## Activity:
Give back exactly the lines from the start of the listing to the line containing "## Step 2: Density and charge transfer", inclusive, and nothing beyond them.

## Excerpted data:
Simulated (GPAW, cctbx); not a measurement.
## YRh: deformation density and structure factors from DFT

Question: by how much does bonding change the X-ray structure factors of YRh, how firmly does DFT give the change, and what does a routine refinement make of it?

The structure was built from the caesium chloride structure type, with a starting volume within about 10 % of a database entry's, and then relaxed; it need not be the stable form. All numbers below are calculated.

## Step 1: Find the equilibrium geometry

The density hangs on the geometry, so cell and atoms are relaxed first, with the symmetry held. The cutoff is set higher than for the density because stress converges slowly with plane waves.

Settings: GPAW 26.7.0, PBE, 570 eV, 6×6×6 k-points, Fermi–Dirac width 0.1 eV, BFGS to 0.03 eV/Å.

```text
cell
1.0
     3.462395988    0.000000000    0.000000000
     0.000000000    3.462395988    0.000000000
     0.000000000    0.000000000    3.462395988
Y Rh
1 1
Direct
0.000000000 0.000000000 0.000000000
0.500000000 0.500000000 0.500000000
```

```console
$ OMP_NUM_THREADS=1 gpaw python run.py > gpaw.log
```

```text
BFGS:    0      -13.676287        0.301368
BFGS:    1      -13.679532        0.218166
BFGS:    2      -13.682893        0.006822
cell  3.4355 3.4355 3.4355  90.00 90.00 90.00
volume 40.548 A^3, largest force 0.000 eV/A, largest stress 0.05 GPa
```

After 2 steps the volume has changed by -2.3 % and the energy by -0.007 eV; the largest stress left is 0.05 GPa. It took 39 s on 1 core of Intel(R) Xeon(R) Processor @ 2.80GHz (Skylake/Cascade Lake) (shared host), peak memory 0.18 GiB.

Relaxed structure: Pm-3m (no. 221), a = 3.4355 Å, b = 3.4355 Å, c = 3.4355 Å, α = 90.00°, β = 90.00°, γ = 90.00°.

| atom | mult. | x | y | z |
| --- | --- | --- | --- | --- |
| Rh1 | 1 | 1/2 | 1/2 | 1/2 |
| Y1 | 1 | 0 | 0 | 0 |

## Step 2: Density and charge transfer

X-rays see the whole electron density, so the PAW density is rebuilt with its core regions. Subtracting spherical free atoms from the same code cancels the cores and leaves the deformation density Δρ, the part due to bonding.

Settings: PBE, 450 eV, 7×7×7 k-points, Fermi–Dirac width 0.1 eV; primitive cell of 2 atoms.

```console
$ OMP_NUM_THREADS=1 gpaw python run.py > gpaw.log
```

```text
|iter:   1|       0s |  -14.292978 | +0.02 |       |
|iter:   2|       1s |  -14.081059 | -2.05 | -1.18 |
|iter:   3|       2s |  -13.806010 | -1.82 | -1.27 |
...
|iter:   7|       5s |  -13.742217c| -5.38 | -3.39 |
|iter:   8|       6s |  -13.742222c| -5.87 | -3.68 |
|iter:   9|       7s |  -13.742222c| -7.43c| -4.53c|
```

## Exercise solution:
Simulated (GPAW, cctbx); not a measurement.
## YRh: deformation density and structure factors from DFT

Question: by how much does bonding change the X-ray structure factors of YRh, how firmly does DFT give the change, and what does a routine refinement make of it?

The structure was built from the caesium chloride structure type, with a starting volume within about 10 % of a database entry's, and then relaxed; it need not be the stable form. All numbers below are calculated.

## Step 1: Find the equilibrium geometry

The density hangs on the geometry, so cell and atoms are relaxed first, with the symmetry held. The cutoff is set higher than for the density because stress converges slowly with plane waves.

Settings: GPAW 26.7.0, PBE, 570 eV, 6×6×6 k-points, Fermi–Dirac width 0.1 eV, BFGS to 0.03 eV/Å.

```text
cell
1.0
     3.462395988    0.000000000    0.000000000
     0.000000000    3.462395988    0.000000000
     0.000000000    0.000000000    3.462395988
Y Rh
1 1
Direct
0.000000000 0.000000000 0.000000000
0.500000000 0.500000000 0.500000000
```

```console
$ OMP_NUM_THREADS=1 gpaw python run.py > gpaw.log
```

```text
BFGS:    0      -13.676287        0.301368
BFGS:    1      -13.679532        0.218166
BFGS:    2      -13.682893        0.006822
cell  3.4355 3.4355 3.4355  90.00 90.00 90.00
volume 40.548 A^3, largest force 0.000 eV/A, largest stress 0.05 GPa
```

After 2 steps the volume has changed by -2.3 % and the energy by -0.007 eV; the largest stress left is 0.05 GPa. It took 39 s on 1 core of Intel(R) Xeon(R) Processor @ 2.80GHz (Skylake/Cascade Lake) (shared host), peak memory 0.18 GiB.

Relaxed structure: Pm-3m (no. 221), a = 3.4355 Å, b = 3.4355 Å, c = 3.4355 Å, α = 90.00°, β = 90.00°, γ = 90.00°.

| atom | mult. | x | y | z |
| --- | --- | --- | --- | --- |
| Rh1 | 1 | 1/2 | 1/2 | 1/2 |
| Y1 | 1 | 0 | 0 | 0 |

## Step 2: Density and charge transfer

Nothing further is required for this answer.